TASK ITEM: Write the entries out exactly, with the final line being the one containing "They agree on".

-- Opening Marker --
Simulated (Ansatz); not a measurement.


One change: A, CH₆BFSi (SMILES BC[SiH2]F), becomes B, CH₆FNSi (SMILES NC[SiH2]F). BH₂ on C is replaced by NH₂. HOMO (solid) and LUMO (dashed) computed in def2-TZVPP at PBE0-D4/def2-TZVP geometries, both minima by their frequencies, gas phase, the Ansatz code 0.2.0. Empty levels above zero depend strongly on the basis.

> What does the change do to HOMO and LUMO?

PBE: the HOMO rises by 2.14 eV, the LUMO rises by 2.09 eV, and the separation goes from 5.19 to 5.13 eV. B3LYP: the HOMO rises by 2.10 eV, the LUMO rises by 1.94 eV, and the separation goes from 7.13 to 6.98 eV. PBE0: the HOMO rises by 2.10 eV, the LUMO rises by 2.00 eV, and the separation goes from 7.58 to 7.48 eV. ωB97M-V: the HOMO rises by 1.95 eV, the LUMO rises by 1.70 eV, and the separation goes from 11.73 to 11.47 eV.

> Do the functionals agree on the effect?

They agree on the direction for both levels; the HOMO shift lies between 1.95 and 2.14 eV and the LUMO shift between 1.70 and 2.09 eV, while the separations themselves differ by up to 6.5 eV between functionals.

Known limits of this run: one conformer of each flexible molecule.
-- Closing Marker --

EXERCISE SOLUTION:
Simulated (Ansatz); not a measurement.


One change: A, CH₆BFSi (SMILES BC[SiH2]F), becomes B, CH₆FNSi (SMILES NC[SiH2]F). BH₂ on C is replaced by NH₂. HOMO (solid) and LUMO (dashed) computed in def2-TZVPP at PBE0-D4/def2-TZVP geometries, both minima by their frequencies, gas phase, the Ansatz code 0.2.0. Empty levels above zero depend strongly on the basis.

> What does the change do to HOMO and LUMO?

PBE: the HOMO rises by 2.14 eV, the LUMO rises by 2.09 eV, and the separation goes from 5.19 to 5.13 eV. B3LYP: the HOMO rises by 2.10 eV, the LUMO rises by 1.94 eV, and the separation goes from 7.13 to 6.98 eV. PBE0: the HOMO rises by 2.10 eV, the LUMO rises by 2.00 eV, and the separation goes from 7.58 to 7.48 eV. ωB97M-V: the HOMO rises by 1.95 eV, the LUMO rises by 1.70 eV, and the separation goes from 11.73 to 11.47 eV.

> Do the functionals agree on the effect?

They agree on the direction for both levels; the HOMO shift lies between 1.95 and 2.14 eV and the LUMO shift between 1.70 and 2.09 eV, while the separations themselves differ by up to 6.5 eV between functionals.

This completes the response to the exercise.